....................

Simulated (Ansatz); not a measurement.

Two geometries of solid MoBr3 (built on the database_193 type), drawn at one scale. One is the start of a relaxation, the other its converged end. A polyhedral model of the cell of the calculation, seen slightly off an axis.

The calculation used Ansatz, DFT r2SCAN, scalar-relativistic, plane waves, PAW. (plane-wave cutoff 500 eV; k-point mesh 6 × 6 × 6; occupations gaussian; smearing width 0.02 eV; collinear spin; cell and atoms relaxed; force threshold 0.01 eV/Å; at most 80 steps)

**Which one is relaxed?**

....................

→ **Assignment**:
From the first line to the last, retype the records exactly as they stand above.

→ **Exercise solution**:
Simulated (Ansatz); not a measurement.

Two geometries of solid MoBr3 (built on the database_193 type), drawn at one scale. One is the start of a relaxation, the other its converged end. A polyhedral model of the cell of the calculation, seen slightly off an axis.

The calculation used Ansatz, DFT r2SCAN, scalar-relativistic, plane waves, PAW. (plane-wave cutoff 500 eV; k-point mesh 6 × 6 × 6; occupations gaussian; smearing width 0.02 eV; collinear spin; cell and atoms relaxed; force threshold 0.01 eV/Å; at most 80 steps)

**Which one is relaxed?**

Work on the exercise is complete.